EXTRACTED RECORDS →
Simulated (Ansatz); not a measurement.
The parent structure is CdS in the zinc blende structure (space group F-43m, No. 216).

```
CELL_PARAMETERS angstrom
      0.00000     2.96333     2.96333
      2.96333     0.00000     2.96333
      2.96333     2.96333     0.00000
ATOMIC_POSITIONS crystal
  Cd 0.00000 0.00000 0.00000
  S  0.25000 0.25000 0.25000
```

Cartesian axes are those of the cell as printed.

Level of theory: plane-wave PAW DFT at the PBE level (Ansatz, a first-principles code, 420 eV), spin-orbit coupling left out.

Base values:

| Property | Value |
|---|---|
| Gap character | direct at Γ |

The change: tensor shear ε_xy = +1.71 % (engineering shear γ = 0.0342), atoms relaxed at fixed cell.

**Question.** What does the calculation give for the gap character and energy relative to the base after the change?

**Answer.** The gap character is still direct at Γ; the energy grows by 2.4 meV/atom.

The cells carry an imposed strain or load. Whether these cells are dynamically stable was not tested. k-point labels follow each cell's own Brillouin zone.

BRIEF → Could you please reproduce each record exactly, leaving nothing out?

ANSWER BOX →
Simulated (Ansatz); not a measurement.
The parent structure is CdS in the zinc blende structure (space group F-43m, No. 216).

```
CELL_PARAMETERS angstrom
      0.00000     2.96333     2.96333
      2.96333     0.00000     2.96333
      2.96333     2.96333     0.00000
ATOMIC_POSITIONS crystal
  Cd 0.00000 0.00000 0.00000
  S  0.25000 0.25000 0.25000
```

Cartesian axes are those of the cell as printed.

Level of theory: plane-wave PAW DFT at the PBE level (Ansatz, a first-principles code, 420 eV), spin-orbit coupling left out.

Base values:

| Property | Value |
|---|---|
| Gap character | direct at Γ |

The change: tensor shear ε_xy = +1.71 % (engineering shear γ = 0.0342), atoms relaxed at fixed cell.

**Question.** What does the calculation give for the gap character and energy relative to the base after the change?

**Answer.** The gap character is still direct at Γ; the energy grows by 2.4 meV/atom.

The cells carry an imposed strain or load. Whether these cells are dynamically stable was not tested. k-point labels follow each cell's own Brillouin zone.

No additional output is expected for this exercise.